TASK ITEM: Retype the records below from their first line through the line containing "C5 | 2 | 4.2 |", and include nothing else.

········

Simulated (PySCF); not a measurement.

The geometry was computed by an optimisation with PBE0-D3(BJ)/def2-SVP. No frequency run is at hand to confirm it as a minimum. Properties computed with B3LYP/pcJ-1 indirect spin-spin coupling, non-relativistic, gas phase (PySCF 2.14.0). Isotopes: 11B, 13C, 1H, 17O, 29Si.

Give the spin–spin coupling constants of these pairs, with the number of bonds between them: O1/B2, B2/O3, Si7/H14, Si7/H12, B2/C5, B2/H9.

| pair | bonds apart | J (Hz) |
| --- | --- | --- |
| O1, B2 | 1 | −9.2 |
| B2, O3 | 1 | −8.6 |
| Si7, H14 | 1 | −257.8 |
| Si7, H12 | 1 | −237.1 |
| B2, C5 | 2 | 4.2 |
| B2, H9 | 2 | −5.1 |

········

TASK RESULT:
Simulated (PySCF); not a measurement.

The geometry was computed by an optimisation with PBE0-D3(BJ)/def2-SVP. No frequency run is at hand to confirm it as a minimum. Properties computed with B3LYP/pcJ-1 indirect spin-spin coupling, non-relativistic, gas phase (PySCF 2.14.0). Isotopes: 11B, 13C, 1H, 17O, 29Si.

Give the spin–spin coupling constants of these pairs, with the number of bonds between them: O1/B2, B2/O3, Si7/H14, Si7/H12, B2/C5, B2/H9.

| pair | bonds apart | J (Hz) |
| --- | --- | --- |
| O1, B2 | 1 | −9.2 |
| B2, O3 | 1 | −8.6 |
| Si7, H14 | 1 | −257.8 |
| Si7, H12 | 1 | −237.1 |
| B2, C5 | 2 | 4.2 |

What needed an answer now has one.